§ **WORK TASK**: All that is needed is every record, duplicated exactly.

++++++++
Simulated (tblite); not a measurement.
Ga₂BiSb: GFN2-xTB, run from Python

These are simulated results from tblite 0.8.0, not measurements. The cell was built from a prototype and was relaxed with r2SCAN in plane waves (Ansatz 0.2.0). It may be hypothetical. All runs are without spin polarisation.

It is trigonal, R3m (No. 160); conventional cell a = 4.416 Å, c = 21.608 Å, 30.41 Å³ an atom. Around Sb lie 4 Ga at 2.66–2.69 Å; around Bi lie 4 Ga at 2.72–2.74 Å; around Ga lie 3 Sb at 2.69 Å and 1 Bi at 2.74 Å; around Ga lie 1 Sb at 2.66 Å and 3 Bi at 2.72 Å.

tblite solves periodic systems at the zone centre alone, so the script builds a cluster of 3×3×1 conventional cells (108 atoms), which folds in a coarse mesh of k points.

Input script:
++++++++

§ **WORKED SOLUTION**:
Simulated (tblite); not a measurement.
Ga₂BiSb: GFN2-xTB, run from Python

These are simulated results from tblite 0.8.0, not measurements. The cell was built from a prototype and was relaxed with r2SCAN in plane waves (Ansatz 0.2.0). It may be hypothetical. All runs are without spin polarisation.

It is trigonal, R3m (No. 160); conventional cell a = 4.416 Å, c = 21.608 Å, 30.41 Å³ an atom. Around Sb lie 4 Ga at 2.66–2.69 Å; around Bi lie 4 Ga at 2.72–2.74 Å; around Ga lie 3 Sb at 2.69 Å and 1 Bi at 2.74 Å; around Ga lie 1 Sb at 2.66 Å and 3 Bi at 2.72 Å.

tblite solves periodic systems at the zone centre alone, so the script builds a cluster of 3×3×1 conventional cells (108 atoms), which folds in a coarse mesh of k points.

Input script:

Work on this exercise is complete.